_EXERCISE_
Give back the full data character for character.

_RECORD EXCERPTS_
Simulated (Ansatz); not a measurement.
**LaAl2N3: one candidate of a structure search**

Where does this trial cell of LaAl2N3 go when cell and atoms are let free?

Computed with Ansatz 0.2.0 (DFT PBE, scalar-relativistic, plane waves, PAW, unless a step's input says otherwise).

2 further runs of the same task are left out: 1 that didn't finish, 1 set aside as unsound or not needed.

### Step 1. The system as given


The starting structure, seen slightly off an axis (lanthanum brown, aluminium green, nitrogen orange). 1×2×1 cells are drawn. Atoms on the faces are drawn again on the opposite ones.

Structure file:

_RESPONSE_
Simulated (Ansatz); not a measurement.
**LaAl2N3: one candidate of a structure search**

Where does this trial cell of LaAl2N3 go when cell and atoms are let free?

Computed with Ansatz 0.2.0 (DFT PBE, scalar-relativistic, plane waves, PAW, unless a step's input says otherwise).

2 further runs of the same task are left out: 1 that didn't finish, 1 set aside as unsound or not needed.

### Step 1. The system as given


The starting structure, seen slightly off an axis (lanthanum brown, aluminium green, nitrogen orange). 1×2×1 cells are drawn. Atoms on the faces are drawn again on the opposite ones.

Structure file:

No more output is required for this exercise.